§ DATA RECORDS
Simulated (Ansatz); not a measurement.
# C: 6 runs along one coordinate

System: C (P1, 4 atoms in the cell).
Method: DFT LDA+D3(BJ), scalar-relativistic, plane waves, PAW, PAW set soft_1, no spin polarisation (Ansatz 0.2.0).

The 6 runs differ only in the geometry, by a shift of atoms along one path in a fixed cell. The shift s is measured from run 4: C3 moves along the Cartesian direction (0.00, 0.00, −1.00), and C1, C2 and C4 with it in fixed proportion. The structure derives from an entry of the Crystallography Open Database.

§ WORK INSTRUCTION
Each entry above should be written again exactly.

§ EXERCISE RESPONSE
Simulated (Ansatz); not a measurement.
# C: 6 runs along one coordinate

System: C (P1, 4 atoms in the cell).
Method: DFT LDA+D3(BJ), scalar-relativistic, plane waves, PAW, PAW set soft_1, no spin polarisation (Ansatz 0.2.0).

The 6 runs differ only in the geometry, by a shift of atoms along one path in a fixed cell. The shift s is measured from run 4: C3 moves along the Cartesian direction (0.00, 0.00, −1.00), and C1, C2 and C4 with it in fixed proportion. The structure derives from an entry of the Crystallography Open Database.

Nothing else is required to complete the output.